LISTED ENTRIES:
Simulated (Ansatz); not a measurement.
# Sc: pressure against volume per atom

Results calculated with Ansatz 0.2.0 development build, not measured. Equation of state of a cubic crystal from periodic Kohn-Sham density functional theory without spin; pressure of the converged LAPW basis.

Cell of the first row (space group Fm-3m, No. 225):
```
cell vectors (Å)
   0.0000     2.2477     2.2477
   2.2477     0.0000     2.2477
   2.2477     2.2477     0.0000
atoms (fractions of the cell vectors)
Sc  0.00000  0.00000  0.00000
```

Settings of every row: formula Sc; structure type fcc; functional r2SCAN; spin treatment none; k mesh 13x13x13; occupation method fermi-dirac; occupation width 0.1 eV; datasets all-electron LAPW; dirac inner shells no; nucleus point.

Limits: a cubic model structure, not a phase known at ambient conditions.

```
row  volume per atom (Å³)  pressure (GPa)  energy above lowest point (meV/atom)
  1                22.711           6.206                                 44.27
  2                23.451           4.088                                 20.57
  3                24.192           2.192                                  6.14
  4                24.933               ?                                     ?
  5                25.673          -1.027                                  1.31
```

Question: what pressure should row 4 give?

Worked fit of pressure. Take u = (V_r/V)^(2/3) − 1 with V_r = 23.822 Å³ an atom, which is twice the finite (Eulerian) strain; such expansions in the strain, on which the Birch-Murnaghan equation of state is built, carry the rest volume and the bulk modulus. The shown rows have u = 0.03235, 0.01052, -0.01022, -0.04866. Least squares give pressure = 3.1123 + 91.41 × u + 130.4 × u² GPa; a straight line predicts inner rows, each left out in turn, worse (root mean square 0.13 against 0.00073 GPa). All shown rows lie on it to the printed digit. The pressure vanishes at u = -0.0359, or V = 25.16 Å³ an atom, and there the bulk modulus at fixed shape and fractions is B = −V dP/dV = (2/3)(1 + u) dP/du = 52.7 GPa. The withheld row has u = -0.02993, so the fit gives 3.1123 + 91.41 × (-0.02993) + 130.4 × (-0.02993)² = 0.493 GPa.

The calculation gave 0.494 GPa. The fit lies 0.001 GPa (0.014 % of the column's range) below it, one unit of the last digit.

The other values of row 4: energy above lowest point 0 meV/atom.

WORK ITEM:
Leave out every line after the one with "The calculation gave". Reproduce the material above exactly from its first line through that line.

ANSWER SECTION:
Simulated (Ansatz); not a measurement.
# Sc: pressure against volume per atom

Results calculated with Ansatz 0.2.0 development build, not measured. Equation of state of a cubic crystal from periodic Kohn-Sham density functional theory without spin; pressure of the converged LAPW basis.

Cell of the first row (space group Fm-3m, No. 225):
```
cell vectors (Å)
   0.0000     2.2477     2.2477
   2.2477     0.0000     2.2477
   2.2477     2.2477     0.0000
atoms (fractions of the cell vectors)
Sc  0.00000  0.00000  0.00000
```

Settings of every row: formula Sc; structure type fcc; functional r2SCAN; spin treatment none; k mesh 13x13x13; occupation method fermi-dirac; occupation width 0.1 eV; datasets all-electron LAPW; dirac inner shells no; nucleus point.

Limits: a cubic model structure, not a phase known at ambient conditions.

```
row  volume per atom (Å³)  pressure (GPa)  energy above lowest point (meV/atom)
  1                22.711           6.206                                 44.27
  2                23.451           4.088                                 20.57
  3                24.192           2.192                                  6.14
  4                24.933               ?                                     ?
  5                25.673          -1.027                                  1.31
```

Question: what pressure should row 4 give?

Worked fit of pressure. Take u = (V_r/V)^(2/3) − 1 with V_r = 23.822 Å³ an atom, which is twice the finite (Eulerian) strain; such expansions in the strain, on which the Birch-Murnaghan equation of state is built, carry the rest volume and the bulk modulus. The shown rows have u = 0.03235, 0.01052, -0.01022, -0.04866. Least squares give pressure = 3.1123 + 91.41 × u + 130.4 × u² GPa; a straight line predicts inner rows, each left out in turn, worse (root mean square 0.13 against 0.00073 GPa). All shown rows lie on it to the printed digit. The pressure vanishes at u = -0.0359, or V = 25.16 Å³ an atom, and there the bulk modulus at fixed shape and fractions is B = −V dP/dV = (2/3)(1 + u) dP/du = 52.7 GPa. The withheld row has u = -0.02993, so the fit gives 3.1123 + 91.41 × (-0.02993) + 130.4 × (-0.02993)² = 0.493 GPa.

The calculation gave 0.494 GPa. The fit lies 0.001 GPa (0.014 % of the column's range) below it, one unit of the last digit.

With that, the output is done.